= Activity =
All of the data below should be output exactly as given.

____ Dataset content
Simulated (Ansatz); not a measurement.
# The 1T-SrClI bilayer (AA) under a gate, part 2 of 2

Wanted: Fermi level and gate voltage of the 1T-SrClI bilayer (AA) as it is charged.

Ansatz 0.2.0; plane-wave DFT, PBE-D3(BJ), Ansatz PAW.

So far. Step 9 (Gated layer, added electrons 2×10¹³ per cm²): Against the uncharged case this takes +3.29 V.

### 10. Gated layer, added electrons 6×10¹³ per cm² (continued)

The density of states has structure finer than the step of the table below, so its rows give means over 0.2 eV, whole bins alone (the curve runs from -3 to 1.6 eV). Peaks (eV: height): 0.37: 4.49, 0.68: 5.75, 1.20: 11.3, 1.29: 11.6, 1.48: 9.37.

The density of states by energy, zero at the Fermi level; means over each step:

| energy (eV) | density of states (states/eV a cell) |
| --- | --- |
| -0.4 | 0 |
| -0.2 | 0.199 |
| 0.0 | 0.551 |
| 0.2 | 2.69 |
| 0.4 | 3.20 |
________

= Worked solution =
Simulated (Ansatz); not a measurement.
# The 1T-SrClI bilayer (AA) under a gate, part 2 of 2

Wanted: Fermi level and gate voltage of the 1T-SrClI bilayer (AA) as it is charged.

Ansatz 0.2.0; plane-wave DFT, PBE-D3(BJ), Ansatz PAW.

So far. Step 9 (Gated layer, added electrons 2×10¹³ per cm²): Against the uncharged case this takes +3.29 V.

### 10. Gated layer, added electrons 6×10¹³ per cm² (continued)

The density of states has structure finer than the step of the table below, so its rows give means over 0.2 eV, whole bins alone (the curve runs from -3 to 1.6 eV). Peaks (eV: height): 0.37: 4.49, 0.68: 5.75, 1.20: 11.3, 1.29: 11.6, 1.48: 9.37.

The density of states by energy, zero at the Fermi level; means over each step:

| energy (eV) | density of states (states/eV a cell) |
| --- | --- |
| -0.4 | 0 |
| -0.2 | 0.199 |
| 0.0 | 0.551 |
| 0.2 | 2.69 |
| 0.4 | 3.20 |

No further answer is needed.